### WORK REQUEST
Transcribe the records below exactly, from their first line through the line containing "These are PBE, PAW". Omit every line after it.

[[ INFORMATION SHOWN open ]]

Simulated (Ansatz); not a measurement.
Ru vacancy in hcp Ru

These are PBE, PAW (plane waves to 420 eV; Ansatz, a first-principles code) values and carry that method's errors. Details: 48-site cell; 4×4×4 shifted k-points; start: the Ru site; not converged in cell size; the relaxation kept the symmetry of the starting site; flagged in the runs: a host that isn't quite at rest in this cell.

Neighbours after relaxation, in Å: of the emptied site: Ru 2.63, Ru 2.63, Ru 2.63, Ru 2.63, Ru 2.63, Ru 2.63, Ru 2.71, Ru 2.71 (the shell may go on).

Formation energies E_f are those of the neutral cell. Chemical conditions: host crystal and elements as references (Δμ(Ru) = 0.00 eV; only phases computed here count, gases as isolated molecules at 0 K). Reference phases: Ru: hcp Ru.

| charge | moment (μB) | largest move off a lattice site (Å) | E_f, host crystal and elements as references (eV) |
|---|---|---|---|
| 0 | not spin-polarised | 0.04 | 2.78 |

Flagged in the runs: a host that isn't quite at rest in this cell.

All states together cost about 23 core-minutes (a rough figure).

[[ INFORMATION SHOWN closed ]]

### RESPONSE
Simulated (Ansatz); not a measurement.
Ru vacancy in hcp Ru

These are PBE, PAW (plane waves to 420 eV; Ansatz, a first-principles code) values and carry that method's errors. Details: 48-site cell; 4×4×4 shifted k-points; start: the Ru site; not converged in cell size; the relaxation kept the symmetry of the starting site; flagged in the runs: a host that isn't quite at rest in this cell.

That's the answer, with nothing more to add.